→ Assignment:
Both the line with "Relaxed with r²SCAN." and the line with "Problem. List the" in the records below must appear in the output, along with every line between them, exactly and with nothing added.

*** Data extracts

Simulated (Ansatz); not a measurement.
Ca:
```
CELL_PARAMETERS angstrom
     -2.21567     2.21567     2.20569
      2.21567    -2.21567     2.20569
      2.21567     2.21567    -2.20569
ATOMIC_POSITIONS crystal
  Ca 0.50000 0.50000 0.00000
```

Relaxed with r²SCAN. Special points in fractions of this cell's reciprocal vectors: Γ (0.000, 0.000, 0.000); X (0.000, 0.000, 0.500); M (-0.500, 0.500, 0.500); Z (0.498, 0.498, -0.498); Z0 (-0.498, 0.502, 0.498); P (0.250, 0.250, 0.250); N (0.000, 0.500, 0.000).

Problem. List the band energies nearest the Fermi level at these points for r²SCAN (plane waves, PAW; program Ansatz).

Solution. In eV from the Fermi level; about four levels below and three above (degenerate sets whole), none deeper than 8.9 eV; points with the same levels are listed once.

******

→ Response box:
Relaxed with r²SCAN. Special points in fractions of this cell's reciprocal vectors: Γ (0.000, 0.000, 0.000); X (0.000, 0.000, 0.500); M (-0.500, 0.500, 0.500); Z (0.498, 0.498, -0.498); Z0 (-0.498, 0.502, 0.498); P (0.250, 0.250, 0.250); N (0.000, 0.500, 0.000).

Problem. List the band energies nearest the Fermi level at these points for r²SCAN (plane waves, PAW; program Ansatz).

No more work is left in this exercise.